* [Task item]
Give the records below again, exactly as they appear.

* [Extracted records]

=== Section Start ===

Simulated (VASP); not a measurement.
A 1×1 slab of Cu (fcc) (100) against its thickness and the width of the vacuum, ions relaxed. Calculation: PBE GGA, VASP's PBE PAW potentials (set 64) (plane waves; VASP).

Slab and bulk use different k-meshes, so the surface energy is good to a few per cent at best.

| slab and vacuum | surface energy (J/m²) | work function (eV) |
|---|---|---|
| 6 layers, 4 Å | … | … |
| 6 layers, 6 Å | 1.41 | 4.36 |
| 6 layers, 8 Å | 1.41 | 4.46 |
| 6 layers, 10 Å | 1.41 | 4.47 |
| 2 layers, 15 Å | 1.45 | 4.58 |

=== Section End ===

* [Answer area]
Simulated (VASP); not a measurement.
A 1×1 slab of Cu (fcc) (100) against its thickness and the width of the vacuum, ions relaxed. Calculation: PBE GGA, VASP's PBE PAW potentials (set 64) (plane waves; VASP).

Slab and bulk use different k-meshes, so the surface energy is good to a few per cent at best.

| slab and vacuum | surface energy (J/m²) | work function (eV) |
|---|---|---|
| 6 layers, 4 Å | … | … |
| 6 layers, 6 Å | 1.41 | 4.36 |
| 6 layers, 8 Å | 1.41 | 4.46 |
| 6 layers, 10 Å | 1.41 | 4.47 |
| 2 layers, 15 Å | 1.45 | 4.58 |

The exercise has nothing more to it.